Copy precisely the first line of the material below and every later line, stopping with the line that contains "of the cell)**".

··········
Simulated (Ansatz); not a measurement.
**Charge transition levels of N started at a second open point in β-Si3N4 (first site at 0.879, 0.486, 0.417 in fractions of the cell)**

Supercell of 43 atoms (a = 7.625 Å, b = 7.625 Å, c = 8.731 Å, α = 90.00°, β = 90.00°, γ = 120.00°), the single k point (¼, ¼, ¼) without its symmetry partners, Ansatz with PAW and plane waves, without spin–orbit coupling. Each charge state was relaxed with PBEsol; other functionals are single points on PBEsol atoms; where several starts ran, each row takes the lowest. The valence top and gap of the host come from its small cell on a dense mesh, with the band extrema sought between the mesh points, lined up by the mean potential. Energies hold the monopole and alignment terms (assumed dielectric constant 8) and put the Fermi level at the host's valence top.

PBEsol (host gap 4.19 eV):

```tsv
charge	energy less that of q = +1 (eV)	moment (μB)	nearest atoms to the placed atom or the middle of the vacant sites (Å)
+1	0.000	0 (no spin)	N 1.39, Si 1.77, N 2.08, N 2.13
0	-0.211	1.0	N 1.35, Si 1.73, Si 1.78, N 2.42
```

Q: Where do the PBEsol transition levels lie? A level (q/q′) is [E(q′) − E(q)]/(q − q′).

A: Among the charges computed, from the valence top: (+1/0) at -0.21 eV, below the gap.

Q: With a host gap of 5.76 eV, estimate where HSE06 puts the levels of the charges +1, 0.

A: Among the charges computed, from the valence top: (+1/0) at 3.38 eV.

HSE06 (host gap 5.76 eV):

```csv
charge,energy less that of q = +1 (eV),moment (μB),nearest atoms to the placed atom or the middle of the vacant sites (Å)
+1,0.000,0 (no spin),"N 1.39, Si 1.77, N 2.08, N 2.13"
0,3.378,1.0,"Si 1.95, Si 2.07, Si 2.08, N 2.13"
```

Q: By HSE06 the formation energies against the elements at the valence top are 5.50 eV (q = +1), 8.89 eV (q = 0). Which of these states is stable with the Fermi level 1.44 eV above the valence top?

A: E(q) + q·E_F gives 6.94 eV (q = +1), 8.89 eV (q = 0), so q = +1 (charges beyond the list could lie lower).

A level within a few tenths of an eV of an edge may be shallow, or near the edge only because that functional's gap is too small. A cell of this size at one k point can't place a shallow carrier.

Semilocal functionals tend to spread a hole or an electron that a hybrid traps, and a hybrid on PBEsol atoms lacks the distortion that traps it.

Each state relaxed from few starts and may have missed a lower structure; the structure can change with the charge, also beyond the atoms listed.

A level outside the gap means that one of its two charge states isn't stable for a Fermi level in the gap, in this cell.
··········

SOLUTION:
Simulated (Ansatz); not a measurement.
**Charge transition levels of N started at a second open point in β-Si3N4 (first site at 0.879, 0.486, 0.417 in fractions of the cell)**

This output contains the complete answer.